■ BRIEF ■
The entries below must be repeated exactly. None may be skipped.

************

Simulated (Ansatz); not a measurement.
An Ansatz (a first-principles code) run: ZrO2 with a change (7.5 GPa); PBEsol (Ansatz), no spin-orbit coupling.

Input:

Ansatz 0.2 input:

************

■ WORKED SOLUTION ■
Simulated (Ansatz); not a measurement.
An Ansatz (a first-principles code) run: ZrO2 with a change (7.5 GPa); PBEsol (Ansatz), no spin-orbit coupling.

Input:

Ansatz 0.2 input:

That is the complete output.